- **PROVIDED RECORDS**
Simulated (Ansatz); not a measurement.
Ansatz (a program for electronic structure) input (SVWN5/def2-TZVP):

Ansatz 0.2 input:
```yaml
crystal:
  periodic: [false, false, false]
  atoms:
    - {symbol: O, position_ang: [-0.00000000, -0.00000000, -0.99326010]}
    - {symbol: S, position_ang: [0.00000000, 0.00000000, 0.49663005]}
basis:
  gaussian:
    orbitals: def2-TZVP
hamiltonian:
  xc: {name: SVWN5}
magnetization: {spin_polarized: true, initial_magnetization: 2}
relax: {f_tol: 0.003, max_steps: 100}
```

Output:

- **ACTIVITY**
Every record, start to finish: reproduce it word for word.

- **WRITTEN SOLUTION**
Simulated (Ansatz); not a measurement.
Ansatz (a program for electronic structure) input (SVWN5/def2-TZVP):

Ansatz 0.2 input:
```yaml
crystal:
  periodic: [false, false, false]
  atoms:
    - {symbol: O, position_ang: [-0.00000000, -0.00000000, -0.99326010]}
    - {symbol: S, position_ang: [0.00000000, 0.00000000, 0.49663005]}
basis:
  gaussian:
    orbitals: def2-TZVP
hamiltonian:
  xc: {name: SVWN5}
magnetization: {spin_polarized: true, initial_magnetization: 2}
relax: {f_tol: 0.003, max_steps: 100}
```

Output:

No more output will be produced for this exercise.